**Data section**.
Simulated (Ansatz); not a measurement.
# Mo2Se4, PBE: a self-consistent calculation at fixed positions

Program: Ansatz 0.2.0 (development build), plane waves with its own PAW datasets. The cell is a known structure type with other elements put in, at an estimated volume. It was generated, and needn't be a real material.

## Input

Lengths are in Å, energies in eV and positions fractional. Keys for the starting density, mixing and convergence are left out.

**Work order**. Write out all of the records exactly as they stand above.

**Exercise output**.
Simulated (Ansatz); not a measurement.
# Mo2Se4, PBE: a self-consistent calculation at fixed positions

Program: Ansatz 0.2.0 (development build), plane waves with its own PAW datasets. The cell is a known structure type with other elements put in, at an estimated volume. It was generated, and needn't be a real material.

## Input

Lengths are in Å, energies in eV and positions fractional. Keys for the starting density, mixing and convergence are left out.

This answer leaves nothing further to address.